** Opening Provided data block **

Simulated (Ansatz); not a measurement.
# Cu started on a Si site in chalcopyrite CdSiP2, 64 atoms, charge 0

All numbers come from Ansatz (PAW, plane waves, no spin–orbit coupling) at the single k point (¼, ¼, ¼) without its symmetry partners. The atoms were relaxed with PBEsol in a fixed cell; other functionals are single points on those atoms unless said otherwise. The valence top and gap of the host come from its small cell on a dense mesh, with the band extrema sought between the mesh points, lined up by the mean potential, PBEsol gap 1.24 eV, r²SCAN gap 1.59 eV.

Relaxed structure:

** Closing Provided data block **

Go through the records from the first line and copy each one exactly, ending after the line that contains "All numbers come". Give nothing else.

Response
Simulated (Ansatz); not a measurement.
# Cu started on a Si site in chalcopyrite CdSiP2, 64 atoms, charge 0

All numbers come from Ansatz (PAW, plane waves, no spin–orbit coupling) at the single k point (¼, ¼, ¼) without its symmetry partners. The atoms were relaxed with PBEsol in a fixed cell; other functionals are single points on those atoms unless said otherwise. The valence top and gap of the host come from its small cell on a dense mesh, with the band extrema sought between the mesh points, lined up by the mean potential, PBEsol gap 1.24 eV, r²SCAN gap 1.59 eV.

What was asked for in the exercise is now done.